Record excerpts
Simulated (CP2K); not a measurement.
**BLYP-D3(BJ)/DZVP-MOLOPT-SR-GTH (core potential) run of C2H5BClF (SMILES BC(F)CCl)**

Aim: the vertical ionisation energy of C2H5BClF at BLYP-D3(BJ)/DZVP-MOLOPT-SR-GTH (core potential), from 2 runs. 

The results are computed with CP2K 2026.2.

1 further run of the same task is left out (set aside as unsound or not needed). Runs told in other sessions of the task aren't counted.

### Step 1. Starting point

Brief
The lines above need to be restated word for word, all of them.

Result
Simulated (CP2K); not a measurement.
**BLYP-D3(BJ)/DZVP-MOLOPT-SR-GTH (core potential) run of C2H5BClF (SMILES BC(F)CCl)**

Aim: the vertical ionisation energy of C2H5BClF at BLYP-D3(BJ)/DZVP-MOLOPT-SR-GTH (core potential), from 2 runs. 

The results are computed with CP2K 2026.2.

1 further run of the same task is left out (set aside as unsound or not needed). Runs told in other sessions of the task aren't counted.

### Step 1. Starting point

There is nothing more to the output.